DATASET:
━━━
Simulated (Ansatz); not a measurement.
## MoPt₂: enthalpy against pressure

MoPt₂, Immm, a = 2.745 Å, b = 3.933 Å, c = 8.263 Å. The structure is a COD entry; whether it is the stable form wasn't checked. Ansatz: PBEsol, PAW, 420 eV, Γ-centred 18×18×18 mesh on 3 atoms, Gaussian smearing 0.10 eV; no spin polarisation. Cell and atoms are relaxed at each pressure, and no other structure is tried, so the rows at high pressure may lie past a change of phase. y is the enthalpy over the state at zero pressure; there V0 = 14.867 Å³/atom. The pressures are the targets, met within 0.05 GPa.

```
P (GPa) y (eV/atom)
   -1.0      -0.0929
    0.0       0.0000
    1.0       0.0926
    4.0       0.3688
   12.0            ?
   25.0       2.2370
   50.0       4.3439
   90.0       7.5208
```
━━━

TASK ITEM: Take the entries above and transcribe them exactly.

TASK ANSWER:
Simulated (Ansatz); not a measurement.
## MoPt₂: enthalpy against pressure

MoPt₂, Immm, a = 2.745 Å, b = 3.933 Å, c = 8.263 Å. The structure is a COD entry; whether it is the stable form wasn't checked. Ansatz: PBEsol, PAW, 420 eV, Γ-centred 18×18×18 mesh on 3 atoms, Gaussian smearing 0.10 eV; no spin polarisation. Cell and atoms are relaxed at each pressure, and no other structure is tried, so the rows at high pressure may lie past a change of phase. y is the enthalpy over the state at zero pressure; there V0 = 14.867 Å³/atom. The pressures are the targets, met within 0.05 GPa.

```
P (GPa) y (eV/atom)
   -1.0      -0.0929
    0.0       0.0000
    1.0       0.0926
    4.0       0.3688
   12.0            ?
   25.0       2.2370
   50.0       4.3439
   90.0       7.5208
```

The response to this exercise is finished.